Nothing in the records below may change; print them all exactly.

[[ Record excerpts, beginning ]]

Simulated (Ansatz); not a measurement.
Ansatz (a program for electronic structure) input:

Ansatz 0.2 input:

[[ Record excerpts, end ]]

## Reply
Simulated (Ansatz); not a measurement.
Ansatz (a program for electronic structure) input:

Ansatz 0.2 input:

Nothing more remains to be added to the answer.